ASSIGNMENT: Return all the lines below, exactly as they read.

++++++++++

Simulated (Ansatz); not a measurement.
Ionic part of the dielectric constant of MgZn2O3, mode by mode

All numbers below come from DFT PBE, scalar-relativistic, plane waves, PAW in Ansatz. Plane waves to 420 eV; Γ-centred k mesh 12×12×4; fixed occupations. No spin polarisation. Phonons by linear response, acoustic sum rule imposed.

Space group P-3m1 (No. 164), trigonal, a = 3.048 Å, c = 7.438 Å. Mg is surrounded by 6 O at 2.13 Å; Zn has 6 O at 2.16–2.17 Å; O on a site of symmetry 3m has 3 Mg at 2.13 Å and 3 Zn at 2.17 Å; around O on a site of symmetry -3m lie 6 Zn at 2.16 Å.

++++++++++

EXERCISE RESPONSE:
Simulated (Ansatz); not a measurement.
Ionic part of the dielectric constant of MgZn2O3, mode by mode

All numbers below come from DFT PBE, scalar-relativistic, plane waves, PAW in Ansatz. Plane waves to 420 eV; Γ-centred k mesh 12×12×4; fixed occupations. No spin polarisation. Phonons by linear response, acoustic sum rule imposed.

Space group P-3m1 (No. 164), trigonal, a = 3.048 Å, c = 7.438 Å. Mg is surrounded by 6 O at 2.13 Å; Zn has 6 O at 2.16–2.17 Å; O on a site of symmetry 3m has 3 Mg at 2.13 Å and 3 Zn at 2.17 Å; around O on a site of symmetry -3m lie 6 Zn at 2.16 Å.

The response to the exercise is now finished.